Copy out exactly the stretch of the listing below that begins at the line containing "- Valence electrons: 72" and ends at the line containing "- Spin: not polarised", and copy nothing outside it.

--- SOURCE MATERIAL Enclosed Below ---

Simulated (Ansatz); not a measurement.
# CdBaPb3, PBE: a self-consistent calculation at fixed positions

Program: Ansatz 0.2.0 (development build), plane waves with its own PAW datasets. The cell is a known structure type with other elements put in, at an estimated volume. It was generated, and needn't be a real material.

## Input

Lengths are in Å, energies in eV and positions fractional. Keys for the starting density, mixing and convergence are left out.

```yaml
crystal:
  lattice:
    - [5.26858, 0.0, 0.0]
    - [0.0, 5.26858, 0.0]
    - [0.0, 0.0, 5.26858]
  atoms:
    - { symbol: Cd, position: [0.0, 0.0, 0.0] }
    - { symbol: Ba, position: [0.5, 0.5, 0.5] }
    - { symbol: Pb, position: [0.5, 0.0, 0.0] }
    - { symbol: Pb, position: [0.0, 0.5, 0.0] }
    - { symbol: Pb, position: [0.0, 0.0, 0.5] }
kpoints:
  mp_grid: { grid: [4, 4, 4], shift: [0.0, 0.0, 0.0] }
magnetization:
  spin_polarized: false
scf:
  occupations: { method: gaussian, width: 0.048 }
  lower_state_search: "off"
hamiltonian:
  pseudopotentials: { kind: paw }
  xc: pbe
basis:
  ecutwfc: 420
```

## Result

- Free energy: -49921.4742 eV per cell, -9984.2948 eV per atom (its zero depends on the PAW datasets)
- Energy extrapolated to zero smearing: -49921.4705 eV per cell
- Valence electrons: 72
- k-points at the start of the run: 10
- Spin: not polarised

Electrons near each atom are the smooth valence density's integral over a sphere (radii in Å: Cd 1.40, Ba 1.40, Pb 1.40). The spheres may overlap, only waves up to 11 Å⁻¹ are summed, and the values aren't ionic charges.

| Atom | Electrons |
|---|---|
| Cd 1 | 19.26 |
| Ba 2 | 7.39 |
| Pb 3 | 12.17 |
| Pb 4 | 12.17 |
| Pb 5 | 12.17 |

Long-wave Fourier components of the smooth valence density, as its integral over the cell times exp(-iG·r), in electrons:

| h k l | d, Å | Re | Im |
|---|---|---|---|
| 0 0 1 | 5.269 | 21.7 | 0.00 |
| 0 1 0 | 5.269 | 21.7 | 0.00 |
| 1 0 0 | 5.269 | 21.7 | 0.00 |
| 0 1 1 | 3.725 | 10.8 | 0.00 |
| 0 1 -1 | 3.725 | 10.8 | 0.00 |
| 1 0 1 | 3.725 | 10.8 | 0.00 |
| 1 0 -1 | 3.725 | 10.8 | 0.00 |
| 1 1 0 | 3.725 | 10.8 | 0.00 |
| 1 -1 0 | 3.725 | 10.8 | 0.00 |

--- End of Enclosed SOURCE MATERIAL ---

ANSWER AREA:
- Valence electrons: 72
- k-points at the start of the run: 10
- Spin: not polarised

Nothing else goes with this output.